- Listed records:
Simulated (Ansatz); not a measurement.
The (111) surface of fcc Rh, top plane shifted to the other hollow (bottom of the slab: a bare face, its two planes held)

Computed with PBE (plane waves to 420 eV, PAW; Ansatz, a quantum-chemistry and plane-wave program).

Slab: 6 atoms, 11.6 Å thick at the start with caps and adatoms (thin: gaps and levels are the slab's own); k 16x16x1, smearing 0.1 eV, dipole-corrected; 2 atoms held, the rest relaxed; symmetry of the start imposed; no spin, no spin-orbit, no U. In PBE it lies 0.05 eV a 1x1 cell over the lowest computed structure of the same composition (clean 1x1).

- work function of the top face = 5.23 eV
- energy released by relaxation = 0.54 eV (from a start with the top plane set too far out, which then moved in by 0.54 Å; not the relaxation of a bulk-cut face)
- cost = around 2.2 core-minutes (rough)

- Action item: Send back the lines of the records word for word, from the very first through the line containing "- energy released".

- Exercise result:
Simulated (Ansatz); not a measurement.
The (111) surface of fcc Rh, top plane shifted to the other hollow (bottom of the slab: a bare face, its two planes held)

Computed with PBE (plane waves to 420 eV, PAW; Ansatz, a quantum-chemistry and plane-wave program).

Slab: 6 atoms, 11.6 Å thick at the start with caps and adatoms (thin: gaps and levels are the slab's own); k 16x16x1, smearing 0.1 eV, dipole-corrected; 2 atoms held, the rest relaxed; symmetry of the start imposed; no spin, no spin-orbit, no U. In PBE it lies 0.05 eV a 1x1 cell over the lowest computed structure of the same composition (clean 1x1).

- work function of the top face = 5.23 eV
- energy released by relaxation = 0.54 eV (from a start with the top plane set too far out, which then moved in by 0.54 Å; not the relaxation of a bulk-cut face)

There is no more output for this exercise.